> **Dataset records**:
+++
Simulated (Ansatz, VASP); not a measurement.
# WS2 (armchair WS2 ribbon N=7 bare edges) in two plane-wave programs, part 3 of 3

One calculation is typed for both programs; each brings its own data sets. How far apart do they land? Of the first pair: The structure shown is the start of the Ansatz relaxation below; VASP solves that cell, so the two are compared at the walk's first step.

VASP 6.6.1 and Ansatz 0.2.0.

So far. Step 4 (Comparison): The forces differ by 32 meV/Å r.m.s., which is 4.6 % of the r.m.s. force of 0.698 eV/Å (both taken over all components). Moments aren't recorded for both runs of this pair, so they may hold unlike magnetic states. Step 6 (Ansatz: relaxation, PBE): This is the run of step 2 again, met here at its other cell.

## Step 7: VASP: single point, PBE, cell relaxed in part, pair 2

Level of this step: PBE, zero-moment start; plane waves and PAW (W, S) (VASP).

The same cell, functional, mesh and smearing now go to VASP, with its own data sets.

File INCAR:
+++

> **Brief**:
Retype exactly the span of lines from the one with "## Step 7: VASP: single" through the one with "The same cell, functional, mesh"; include both ends and omit the rest of the material.

> **Problem solution**:
## Step 7: VASP: single point, PBE, cell relaxed in part, pair 2

Level of this step: PBE, zero-moment start; plane waves and PAW (W, S) (VASP).

The same cell, functional, mesh and smearing now go to VASP, with its own data sets.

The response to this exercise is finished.